» **Work order**: Pull out of the data below the stretch of lines bounded by the one containing "This is a relaxation" and the one containing "What did the", both bounds included, unchanged.

++++++
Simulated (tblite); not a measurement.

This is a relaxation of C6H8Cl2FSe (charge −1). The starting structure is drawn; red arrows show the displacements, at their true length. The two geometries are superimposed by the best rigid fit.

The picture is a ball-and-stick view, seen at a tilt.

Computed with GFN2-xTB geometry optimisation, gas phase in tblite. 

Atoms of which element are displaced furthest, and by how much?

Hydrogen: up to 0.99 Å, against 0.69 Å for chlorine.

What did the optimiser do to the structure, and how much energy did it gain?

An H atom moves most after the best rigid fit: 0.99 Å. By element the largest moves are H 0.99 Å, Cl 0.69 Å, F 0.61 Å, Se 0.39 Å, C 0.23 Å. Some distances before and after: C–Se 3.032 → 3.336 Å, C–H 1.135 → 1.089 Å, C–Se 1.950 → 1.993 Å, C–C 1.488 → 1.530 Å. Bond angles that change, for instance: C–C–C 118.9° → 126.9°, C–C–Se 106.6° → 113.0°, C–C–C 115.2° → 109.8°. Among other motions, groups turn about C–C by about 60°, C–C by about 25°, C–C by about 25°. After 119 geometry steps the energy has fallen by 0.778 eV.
++++++

» **Expected answer**:
This is a relaxation of C6H8Cl2FSe (charge −1). The starting structure is drawn; red arrows show the displacements, at their true length. The two geometries are superimposed by the best rigid fit.

The picture is a ball-and-stick view, seen at a tilt.

Computed with GFN2-xTB geometry optimisation, gas phase in tblite. 

Atoms of which element are displaced furthest, and by how much?

Hydrogen: up to 0.99 Å, against 0.69 Å for chlorine.

What did the optimiser do to the structure, and how much energy did it gain?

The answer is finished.